Data supplied >>
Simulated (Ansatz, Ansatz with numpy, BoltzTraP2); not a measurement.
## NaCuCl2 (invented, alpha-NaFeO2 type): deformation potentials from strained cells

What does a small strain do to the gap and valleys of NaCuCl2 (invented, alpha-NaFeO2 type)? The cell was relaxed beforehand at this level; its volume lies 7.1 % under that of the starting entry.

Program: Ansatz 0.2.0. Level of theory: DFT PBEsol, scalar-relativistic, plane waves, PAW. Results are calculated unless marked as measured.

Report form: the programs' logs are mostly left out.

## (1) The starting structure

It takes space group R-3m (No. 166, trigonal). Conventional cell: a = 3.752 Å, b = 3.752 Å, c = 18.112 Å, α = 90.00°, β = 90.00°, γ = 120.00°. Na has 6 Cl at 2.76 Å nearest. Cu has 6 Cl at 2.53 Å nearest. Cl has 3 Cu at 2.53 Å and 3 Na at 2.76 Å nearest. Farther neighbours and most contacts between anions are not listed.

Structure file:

Requirement >> Begin at the line above that has "## (1) The starting structure" and stop after the line that has "It takes space", copying each line exactly and adding nothing else.

Task solution >>
## (1) The starting structure

It takes space group R-3m (No. 166, trigonal). Conventional cell: a = 3.752 Å, b = 3.752 Å, c = 18.112 Å, α = 90.00°, β = 90.00°, γ = 120.00°. Na has 6 Cl at 2.76 Å nearest. Cu has 6 Cl at 2.53 Å nearest. Cl has 3 Cu at 2.53 Å and 3 Na at 2.76 Å nearest. Farther neighbours and most contacts between anions are not listed.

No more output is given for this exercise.